—————

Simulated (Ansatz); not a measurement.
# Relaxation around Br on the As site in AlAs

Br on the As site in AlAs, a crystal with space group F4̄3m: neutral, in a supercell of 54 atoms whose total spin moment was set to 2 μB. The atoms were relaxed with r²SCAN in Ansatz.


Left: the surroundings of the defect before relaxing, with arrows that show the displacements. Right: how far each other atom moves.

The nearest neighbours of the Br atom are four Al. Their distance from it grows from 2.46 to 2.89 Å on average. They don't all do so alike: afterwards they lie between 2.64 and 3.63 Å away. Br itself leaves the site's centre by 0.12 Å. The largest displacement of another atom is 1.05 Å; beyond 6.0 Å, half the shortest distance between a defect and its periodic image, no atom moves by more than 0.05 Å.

—————

▸ **Action item**
Return, exactly as they stand, the lines from the start of the records above through the line with "Left: the surroundings", both ends included, and no other lines.

▸ **Your solution**
Simulated (Ansatz); not a measurement.
# Relaxation around Br on the As site in AlAs

Br on the As site in AlAs, a crystal with space group F4̄3m: neutral, in a supercell of 54 atoms whose total spin moment was set to 2 μB. The atoms were relaxed with r²SCAN in Ansatz.


Left: the surroundings of the defect before relaxing, with arrows that show the displacements. Right: how far each other atom moves.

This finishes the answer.